RECORD EXTRACTS:
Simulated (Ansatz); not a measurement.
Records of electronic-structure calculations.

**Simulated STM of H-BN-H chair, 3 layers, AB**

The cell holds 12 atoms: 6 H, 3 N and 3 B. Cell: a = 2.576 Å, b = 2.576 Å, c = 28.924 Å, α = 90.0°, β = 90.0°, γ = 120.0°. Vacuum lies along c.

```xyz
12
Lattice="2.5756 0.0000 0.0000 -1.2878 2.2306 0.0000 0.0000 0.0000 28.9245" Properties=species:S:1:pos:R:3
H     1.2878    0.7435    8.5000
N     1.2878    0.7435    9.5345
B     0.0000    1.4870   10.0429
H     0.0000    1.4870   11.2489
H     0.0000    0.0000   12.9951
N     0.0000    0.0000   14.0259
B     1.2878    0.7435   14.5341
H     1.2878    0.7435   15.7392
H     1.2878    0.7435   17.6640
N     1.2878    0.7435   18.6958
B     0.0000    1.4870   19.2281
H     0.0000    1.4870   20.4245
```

TASK ITEM: Please retype the top of the data exactly, down to and including the line that holds "3 layers, AB**", and nothing further.

YOUR RESPONSE:
Simulated (Ansatz); not a measurement.
Records of electronic-structure calculations.

**Simulated STM of H-BN-H chair, 3 layers, AB**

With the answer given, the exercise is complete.